BRIEF
Since the entries below must stay intact, return each one exactly.

* * * * *
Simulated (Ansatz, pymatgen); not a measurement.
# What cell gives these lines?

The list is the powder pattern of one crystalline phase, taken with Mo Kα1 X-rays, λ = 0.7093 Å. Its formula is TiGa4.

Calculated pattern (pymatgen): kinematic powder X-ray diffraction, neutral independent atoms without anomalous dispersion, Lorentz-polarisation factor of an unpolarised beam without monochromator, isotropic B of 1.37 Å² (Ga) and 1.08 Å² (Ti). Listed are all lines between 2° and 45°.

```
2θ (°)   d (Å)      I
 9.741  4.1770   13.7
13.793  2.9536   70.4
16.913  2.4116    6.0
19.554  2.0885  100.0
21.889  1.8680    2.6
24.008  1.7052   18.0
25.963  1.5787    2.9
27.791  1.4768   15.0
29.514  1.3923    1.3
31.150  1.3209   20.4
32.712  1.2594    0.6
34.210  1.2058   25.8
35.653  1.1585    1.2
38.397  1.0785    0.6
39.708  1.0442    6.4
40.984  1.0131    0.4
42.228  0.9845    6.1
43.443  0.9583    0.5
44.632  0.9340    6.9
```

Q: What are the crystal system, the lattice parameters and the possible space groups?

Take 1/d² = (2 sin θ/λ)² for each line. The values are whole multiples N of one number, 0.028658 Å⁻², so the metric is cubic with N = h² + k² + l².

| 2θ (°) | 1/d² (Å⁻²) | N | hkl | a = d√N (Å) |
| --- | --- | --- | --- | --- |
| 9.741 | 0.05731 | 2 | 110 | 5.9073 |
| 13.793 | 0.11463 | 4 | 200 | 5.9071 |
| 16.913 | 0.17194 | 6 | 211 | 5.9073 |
* * * * *

WRITTEN ANSWER
Simulated (Ansatz, pymatgen); not a measurement.
# What cell gives these lines?

The list is the powder pattern of one crystalline phase, taken with Mo Kα1 X-rays, λ = 0.7093 Å. Its formula is TiGa4.

Calculated pattern (pymatgen): kinematic powder X-ray diffraction, neutral independent atoms without anomalous dispersion, Lorentz-polarisation factor of an unpolarised beam without monochromator, isotropic B of 1.37 Å² (Ga) and 1.08 Å² (Ti). Listed are all lines between 2° and 45°.

```
2θ (°)   d (Å)      I
 9.741  4.1770   13.7
13.793  2.9536   70.4
16.913  2.4116    6.0
19.554  2.0885  100.0
21.889  1.8680    2.6
24.008  1.7052   18.0
25.963  1.5787    2.9
27.791  1.4768   15.0
29.514  1.3923    1.3
31.150  1.3209   20.4
32.712  1.2594    0.6
34.210  1.2058   25.8
35.653  1.1585    1.2
38.397  1.0785    0.6
39.708  1.0442    6.4
40.984  1.0131    0.4
42.228  0.9845    6.1
43.443  0.9583    0.5
44.632  0.9340    6.9
```

Q: What are the crystal system, the lattice parameters and the possible space groups?

Take 1/d² = (2 sin θ/λ)² for each line. The values are whole multiples N of one number, 0.028658 Å⁻², so the metric is cubic with N = h² + k² + l².

| 2θ (°) | 1/d² (Å⁻²) | N | hkl | a = d√N (Å) |
| --- | --- | --- | --- | --- |
| 9.741 | 0.05731 | 2 | 110 | 5.9073 |
| 13.793 | 0.11463 | 4 | 200 | 5.9071 |
| 16.913 | 0.17194 | 6 | 211 | 5.9073 |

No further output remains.